┌──
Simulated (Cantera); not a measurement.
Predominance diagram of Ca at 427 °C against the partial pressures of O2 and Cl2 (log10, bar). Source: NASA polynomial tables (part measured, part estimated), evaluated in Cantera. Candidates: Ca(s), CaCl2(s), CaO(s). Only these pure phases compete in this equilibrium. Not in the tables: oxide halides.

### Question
└──

__ASSIGNMENT__: Write down all the entries again without a single difference.

__WORKED SOLUTION__:
Simulated (Cantera); not a measurement.
Predominance diagram of Ca at 427 °C against the partial pressures of O2 and Cl2 (log10, bar). Source: NASA polynomial tables (part measured, part estimated), evaluated in Cantera. Candidates: Ca(s), CaCl2(s), CaO(s). Only these pure phases compete in this equilibrium. Not in the tables: oxide halides.

### Question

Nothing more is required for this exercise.